WORK ITEM — The expected output is the first line of the data below and every line after it, up to and including the line containing "Program: Ansatz 0.2.0", each reproduced exactly.

DATA SUPPLIED —
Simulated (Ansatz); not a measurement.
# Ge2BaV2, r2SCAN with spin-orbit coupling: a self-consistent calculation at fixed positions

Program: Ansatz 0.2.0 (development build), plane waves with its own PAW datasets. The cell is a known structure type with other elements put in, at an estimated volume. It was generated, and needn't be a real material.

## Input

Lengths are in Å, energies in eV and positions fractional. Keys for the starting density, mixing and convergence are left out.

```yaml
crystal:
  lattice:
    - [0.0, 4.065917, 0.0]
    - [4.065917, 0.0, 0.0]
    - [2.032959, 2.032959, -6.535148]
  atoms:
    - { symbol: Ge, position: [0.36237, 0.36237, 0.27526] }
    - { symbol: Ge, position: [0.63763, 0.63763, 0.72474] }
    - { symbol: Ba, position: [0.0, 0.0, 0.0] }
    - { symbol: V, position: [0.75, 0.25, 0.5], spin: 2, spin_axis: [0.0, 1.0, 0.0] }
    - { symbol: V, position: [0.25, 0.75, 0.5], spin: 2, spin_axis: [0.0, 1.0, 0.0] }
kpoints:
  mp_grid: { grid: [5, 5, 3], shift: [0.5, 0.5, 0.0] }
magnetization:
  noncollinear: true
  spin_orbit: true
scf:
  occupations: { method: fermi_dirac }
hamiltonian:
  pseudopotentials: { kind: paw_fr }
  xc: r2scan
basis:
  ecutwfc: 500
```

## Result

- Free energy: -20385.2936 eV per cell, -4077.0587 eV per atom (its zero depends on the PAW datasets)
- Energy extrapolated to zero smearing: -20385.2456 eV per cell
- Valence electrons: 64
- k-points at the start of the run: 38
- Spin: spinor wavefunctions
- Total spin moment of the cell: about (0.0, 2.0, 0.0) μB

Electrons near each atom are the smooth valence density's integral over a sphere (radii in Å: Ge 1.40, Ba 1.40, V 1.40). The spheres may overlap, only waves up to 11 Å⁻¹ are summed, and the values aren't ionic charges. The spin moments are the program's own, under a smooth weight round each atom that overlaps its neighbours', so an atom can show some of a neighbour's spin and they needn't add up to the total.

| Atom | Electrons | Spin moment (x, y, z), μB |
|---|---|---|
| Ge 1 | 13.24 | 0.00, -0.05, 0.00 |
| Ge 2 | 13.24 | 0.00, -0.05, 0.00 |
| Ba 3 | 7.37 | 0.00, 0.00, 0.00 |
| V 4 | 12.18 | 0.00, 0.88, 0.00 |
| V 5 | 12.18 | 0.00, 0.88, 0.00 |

WRITTEN ANSWER —
Simulated (Ansatz); not a measurement.
# Ge2BaV2, r2SCAN with spin-orbit coupling: a self-consistent calculation at fixed positions

Program: Ansatz 0.2.0 (development build), plane waves with its own PAW datasets. The cell is a known structure type with other elements put in, at an estimated volume. It was generated, and needn't be a real material.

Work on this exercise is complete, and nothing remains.